■ **Assigned task**
Starting at the line that contains "the reference |" in the listing below, write out every line word for word until you have written the line that contains "-151.234146 | 0.91928 |".

^^^^^^^^
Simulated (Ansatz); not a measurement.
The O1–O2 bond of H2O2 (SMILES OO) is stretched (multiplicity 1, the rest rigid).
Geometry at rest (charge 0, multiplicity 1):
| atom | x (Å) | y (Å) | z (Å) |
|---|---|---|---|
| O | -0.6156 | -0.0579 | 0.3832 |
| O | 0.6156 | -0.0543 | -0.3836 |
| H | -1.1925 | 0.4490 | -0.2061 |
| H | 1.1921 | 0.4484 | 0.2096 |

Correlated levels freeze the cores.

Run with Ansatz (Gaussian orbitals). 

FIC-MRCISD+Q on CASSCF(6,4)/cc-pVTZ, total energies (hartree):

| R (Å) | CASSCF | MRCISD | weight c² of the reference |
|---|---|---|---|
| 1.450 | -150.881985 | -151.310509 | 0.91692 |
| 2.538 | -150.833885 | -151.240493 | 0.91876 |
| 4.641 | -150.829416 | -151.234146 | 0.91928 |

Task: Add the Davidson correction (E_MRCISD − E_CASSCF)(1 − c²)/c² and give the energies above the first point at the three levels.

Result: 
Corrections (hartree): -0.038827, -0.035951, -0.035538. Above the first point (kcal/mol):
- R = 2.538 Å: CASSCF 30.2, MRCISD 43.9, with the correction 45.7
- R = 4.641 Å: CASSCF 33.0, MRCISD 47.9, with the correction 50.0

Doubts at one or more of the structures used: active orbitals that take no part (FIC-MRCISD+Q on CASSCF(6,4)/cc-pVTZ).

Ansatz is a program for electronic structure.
^^^^^^^^

■ **Result**
| R (Å) | CASSCF | MRCISD | weight c² of the reference |
|---|---|---|---|
| 1.450 | -150.881985 | -151.310509 | 0.91692 |
| 2.538 | -150.833885 | -151.240493 | 0.91876 |
| 4.641 | -150.829416 | -151.234146 | 0.91928 |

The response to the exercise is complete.